Work order —
Working from the entries below, give again each line from the first through the one containing "system as given**", exactly and with nothing else.

Dataset —
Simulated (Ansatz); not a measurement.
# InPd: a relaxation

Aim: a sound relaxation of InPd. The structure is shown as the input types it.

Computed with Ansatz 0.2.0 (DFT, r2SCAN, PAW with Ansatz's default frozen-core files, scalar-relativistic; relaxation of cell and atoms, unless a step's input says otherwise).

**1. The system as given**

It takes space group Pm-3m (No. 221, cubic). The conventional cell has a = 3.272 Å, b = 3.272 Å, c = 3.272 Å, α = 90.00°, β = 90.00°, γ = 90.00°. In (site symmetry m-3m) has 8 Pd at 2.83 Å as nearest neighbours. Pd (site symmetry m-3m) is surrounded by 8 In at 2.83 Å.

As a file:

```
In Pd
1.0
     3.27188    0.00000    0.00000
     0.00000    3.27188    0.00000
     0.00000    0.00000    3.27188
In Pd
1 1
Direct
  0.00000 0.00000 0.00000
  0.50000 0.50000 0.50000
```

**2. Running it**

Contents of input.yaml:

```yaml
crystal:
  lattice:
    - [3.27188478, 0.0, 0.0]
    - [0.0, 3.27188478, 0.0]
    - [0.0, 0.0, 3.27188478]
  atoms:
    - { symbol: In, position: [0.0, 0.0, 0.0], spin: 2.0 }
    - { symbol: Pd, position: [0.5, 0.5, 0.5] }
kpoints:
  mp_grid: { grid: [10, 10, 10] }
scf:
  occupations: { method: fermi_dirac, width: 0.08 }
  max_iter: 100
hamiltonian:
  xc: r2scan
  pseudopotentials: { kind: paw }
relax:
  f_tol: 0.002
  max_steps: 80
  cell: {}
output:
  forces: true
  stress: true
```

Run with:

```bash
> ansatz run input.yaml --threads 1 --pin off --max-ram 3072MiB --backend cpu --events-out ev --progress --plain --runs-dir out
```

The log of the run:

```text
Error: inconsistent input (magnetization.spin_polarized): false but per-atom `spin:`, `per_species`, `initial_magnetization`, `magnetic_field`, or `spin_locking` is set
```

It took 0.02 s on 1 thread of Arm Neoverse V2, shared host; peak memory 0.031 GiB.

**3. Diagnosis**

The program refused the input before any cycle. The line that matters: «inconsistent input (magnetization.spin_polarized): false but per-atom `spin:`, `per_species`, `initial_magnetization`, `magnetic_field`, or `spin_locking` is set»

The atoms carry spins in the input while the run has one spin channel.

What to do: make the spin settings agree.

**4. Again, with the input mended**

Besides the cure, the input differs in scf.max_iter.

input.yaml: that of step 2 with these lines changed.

Exercise result —
Simulated (Ansatz); not a measurement.
# InPd: a relaxation

Aim: a sound relaxation of InPd. The structure is shown as the input types it.

Computed with Ansatz 0.2.0 (DFT, r2SCAN, PAW with Ansatz's default frozen-core files, scalar-relativistic; relaxation of cell and atoms, unless a step's input says otherwise).

**1. The system as given**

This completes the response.